- Extracted material -
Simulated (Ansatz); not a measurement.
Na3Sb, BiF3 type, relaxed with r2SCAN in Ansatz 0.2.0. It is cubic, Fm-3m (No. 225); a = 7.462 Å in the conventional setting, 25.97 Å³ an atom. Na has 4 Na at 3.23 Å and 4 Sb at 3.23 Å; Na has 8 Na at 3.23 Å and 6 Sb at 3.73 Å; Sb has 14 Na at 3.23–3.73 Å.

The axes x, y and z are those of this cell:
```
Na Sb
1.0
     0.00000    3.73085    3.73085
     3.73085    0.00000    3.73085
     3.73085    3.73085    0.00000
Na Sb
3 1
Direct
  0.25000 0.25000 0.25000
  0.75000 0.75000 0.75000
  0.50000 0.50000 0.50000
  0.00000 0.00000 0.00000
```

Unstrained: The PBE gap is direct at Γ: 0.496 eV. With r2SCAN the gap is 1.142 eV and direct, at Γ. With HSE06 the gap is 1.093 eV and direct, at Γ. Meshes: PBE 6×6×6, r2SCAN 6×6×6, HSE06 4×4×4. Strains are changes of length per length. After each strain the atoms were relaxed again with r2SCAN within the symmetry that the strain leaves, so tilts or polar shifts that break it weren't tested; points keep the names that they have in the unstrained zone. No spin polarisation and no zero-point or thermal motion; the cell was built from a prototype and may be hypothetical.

- Brief -
Reproduce all of the material verbatim.

- Response area -
Simulated (Ansatz); not a measurement.
Na3Sb, BiF3 type, relaxed with r2SCAN in Ansatz 0.2.0. It is cubic, Fm-3m (No. 225); a = 7.462 Å in the conventional setting, 25.97 Å³ an atom. Na has 4 Na at 3.23 Å and 4 Sb at 3.23 Å; Na has 8 Na at 3.23 Å and 6 Sb at 3.73 Å; Sb has 14 Na at 3.23–3.73 Å.

The axes x, y and z are those of this cell:
```
Na Sb
1.0
     0.00000    3.73085    3.73085
     3.73085    0.00000    3.73085
     3.73085    3.73085    0.00000
Na Sb
3 1
Direct
  0.25000 0.25000 0.25000
  0.75000 0.75000 0.75000
  0.50000 0.50000 0.50000
  0.00000 0.00000 0.00000
```

Unstrained: The PBE gap is direct at Γ: 0.496 eV. With r2SCAN the gap is 1.142 eV and direct, at Γ. With HSE06 the gap is 1.093 eV and direct, at Γ. Meshes: PBE 6×6×6, r2SCAN 6×6×6, HSE06 4×4×4. Strains are changes of length per length. After each strain the atoms were relaxed again with r2SCAN within the symmetry that the strain leaves, so tilts or polar shifts that break it weren't tested; points keep the names that they have in the unstrained zone. No spin polarisation and no zero-point or thermal motion; the cell was built from a prototype and may be hypothetical.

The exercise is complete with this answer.